-----

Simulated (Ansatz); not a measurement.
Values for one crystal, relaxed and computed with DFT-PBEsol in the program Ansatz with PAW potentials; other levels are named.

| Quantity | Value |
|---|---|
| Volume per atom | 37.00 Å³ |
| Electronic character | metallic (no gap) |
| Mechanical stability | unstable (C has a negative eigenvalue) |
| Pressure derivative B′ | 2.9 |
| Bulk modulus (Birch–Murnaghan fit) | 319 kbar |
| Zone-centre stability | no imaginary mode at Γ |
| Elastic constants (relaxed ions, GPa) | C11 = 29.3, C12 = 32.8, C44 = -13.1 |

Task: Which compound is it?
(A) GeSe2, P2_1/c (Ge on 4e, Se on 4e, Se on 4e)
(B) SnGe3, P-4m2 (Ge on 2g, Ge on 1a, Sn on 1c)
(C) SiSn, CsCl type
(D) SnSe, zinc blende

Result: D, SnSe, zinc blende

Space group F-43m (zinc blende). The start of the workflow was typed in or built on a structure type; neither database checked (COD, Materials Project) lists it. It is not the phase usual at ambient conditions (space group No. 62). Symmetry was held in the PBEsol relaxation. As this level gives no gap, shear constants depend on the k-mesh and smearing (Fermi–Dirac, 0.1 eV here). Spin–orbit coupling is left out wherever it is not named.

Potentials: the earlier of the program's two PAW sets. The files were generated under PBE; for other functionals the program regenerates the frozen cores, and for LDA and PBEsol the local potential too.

-----

Work request:
The response should consist of all the entries, copied without any alteration.

Result:
Simulated (Ansatz); not a measurement.
Values for one crystal, relaxed and computed with DFT-PBEsol in the program Ansatz with PAW potentials; other levels are named.

| Quantity | Value |
|---|---|
| Volume per atom | 37.00 Å³ |
| Electronic character | metallic (no gap) |
| Mechanical stability | unstable (C has a negative eigenvalue) |
| Pressure derivative B′ | 2.9 |
| Bulk modulus (Birch–Murnaghan fit) | 319 kbar |
| Zone-centre stability | no imaginary mode at Γ |
| Elastic constants (relaxed ions, GPa) | C11 = 29.3, C12 = 32.8, C44 = -13.1 |

Task: Which compound is it?
(A) GeSe2, P2_1/c (Ge on 4e, Se on 4e, Se on 4e)
(B) SnGe3, P-4m2 (Ge on 2g, Ge on 1a, Sn on 1c)
(C) SiSn, CsCl type
(D) SnSe, zinc blende

Result: D, SnSe, zinc blende

Space group F-43m (zinc blende). The start of the workflow was typed in or built on a structure type; neither database checked (COD, Materials Project) lists it. It is not the phase usual at ambient conditions (space group No. 62). Symmetry was held in the PBEsol relaxation. As this level gives no gap, shear constants depend on the k-mesh and smearing (Fermi–Dirac, 0.1 eV here). Spin–orbit coupling is left out wherever it is not named.

Potentials: the earlier of the program's two PAW sets. The files were generated under PBE; for other functionals the program regenerates the frozen cores, and for LDA and PBEsol the local potential too.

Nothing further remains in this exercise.